Assigned task —
Please give back, word for word, only the lines starting at the one containing "# BeTe (F-43m) in VASP: further runs" and ending at the one containing "the first run**" within the material below.

Material provided —
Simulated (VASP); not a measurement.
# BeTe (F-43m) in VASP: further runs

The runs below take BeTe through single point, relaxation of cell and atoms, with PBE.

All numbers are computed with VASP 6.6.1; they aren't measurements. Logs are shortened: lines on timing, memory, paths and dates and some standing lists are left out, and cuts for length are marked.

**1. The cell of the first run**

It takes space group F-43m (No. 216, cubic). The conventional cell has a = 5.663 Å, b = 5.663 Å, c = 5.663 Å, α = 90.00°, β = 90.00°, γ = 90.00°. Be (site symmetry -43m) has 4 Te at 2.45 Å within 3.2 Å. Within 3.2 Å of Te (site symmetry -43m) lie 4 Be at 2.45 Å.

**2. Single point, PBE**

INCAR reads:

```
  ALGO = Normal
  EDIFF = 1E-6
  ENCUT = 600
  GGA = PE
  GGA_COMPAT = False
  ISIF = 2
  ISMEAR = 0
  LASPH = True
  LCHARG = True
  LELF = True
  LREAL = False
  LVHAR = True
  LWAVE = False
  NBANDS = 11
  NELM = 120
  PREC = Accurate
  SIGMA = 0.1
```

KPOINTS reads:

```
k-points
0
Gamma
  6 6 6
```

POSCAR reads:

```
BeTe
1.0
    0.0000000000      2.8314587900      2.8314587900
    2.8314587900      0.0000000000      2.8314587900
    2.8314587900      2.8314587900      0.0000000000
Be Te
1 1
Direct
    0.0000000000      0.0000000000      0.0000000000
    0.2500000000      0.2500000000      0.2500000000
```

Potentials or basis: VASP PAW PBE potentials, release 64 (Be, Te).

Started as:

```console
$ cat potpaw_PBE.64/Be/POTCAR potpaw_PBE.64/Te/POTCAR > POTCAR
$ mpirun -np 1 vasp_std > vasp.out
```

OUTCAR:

Exercise output —
# BeTe (F-43m) in VASP: further runs

The runs below take BeTe through single point, relaxation of cell and atoms, with PBE.

All numbers are computed with VASP 6.6.1; they aren't measurements. Logs are shortened: lines on timing, memory, paths and dates and some standing lists are left out, and cuts for length are marked.

**1. The cell of the first run**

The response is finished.